+ + + + + + +

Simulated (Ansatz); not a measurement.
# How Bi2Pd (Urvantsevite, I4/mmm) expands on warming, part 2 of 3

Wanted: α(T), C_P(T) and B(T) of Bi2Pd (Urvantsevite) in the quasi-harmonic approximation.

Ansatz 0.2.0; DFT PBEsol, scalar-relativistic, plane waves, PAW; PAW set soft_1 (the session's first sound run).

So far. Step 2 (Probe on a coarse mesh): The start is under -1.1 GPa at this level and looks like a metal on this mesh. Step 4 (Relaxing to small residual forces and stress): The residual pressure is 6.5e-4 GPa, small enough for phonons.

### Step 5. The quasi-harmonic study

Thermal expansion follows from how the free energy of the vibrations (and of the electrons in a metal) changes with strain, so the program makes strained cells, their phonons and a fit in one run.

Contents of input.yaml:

+ + + + + + +

- [Brief]: Nothing but the lines from the beginning of the records through the line with "Thermal expansion follows" should appear, each printed exactly.

- [Answer box]:
Simulated (Ansatz); not a measurement.
# How Bi2Pd (Urvantsevite, I4/mmm) expands on warming, part 2 of 3

Wanted: α(T), C_P(T) and B(T) of Bi2Pd (Urvantsevite) in the quasi-harmonic approximation.

Ansatz 0.2.0; DFT PBEsol, scalar-relativistic, plane waves, PAW; PAW set soft_1 (the session's first sound run).

So far. Step 2 (Probe on a coarse mesh): The start is under -1.1 GPa at this level and looks like a metal on this mesh. Step 4 (Relaxing to small residual forces and stress): The residual pressure is 6.5e-4 GPa, small enough for phonons.

### Step 5. The quasi-harmonic study

Thermal expansion follows from how the free energy of the vibrations (and of the electrons in a metal) changes with strain, so the program makes strained cells, their phonons and a fit in one run.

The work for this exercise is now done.